ASSIGNMENT:
Please return the whole listing, character for character.

*** EXTRACTED INFORMATION
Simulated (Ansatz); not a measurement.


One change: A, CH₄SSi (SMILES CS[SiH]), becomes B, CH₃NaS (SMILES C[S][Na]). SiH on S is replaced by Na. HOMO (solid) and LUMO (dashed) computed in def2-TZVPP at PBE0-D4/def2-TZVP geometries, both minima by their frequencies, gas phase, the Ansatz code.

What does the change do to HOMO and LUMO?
******

ANSWER SPACE:
Simulated (Ansatz); not a measurement.


One change: A, CH₄SSi (SMILES CS[SiH]), becomes B, CH₃NaS (SMILES C[S][Na]). SiH on S is replaced by Na. HOMO (solid) and LUMO (dashed) computed in def2-TZVPP at PBE0-D4/def2-TZVP geometries, both minima by their frequencies, gas phase, the Ansatz code.

What does the change do to HOMO and LUMO?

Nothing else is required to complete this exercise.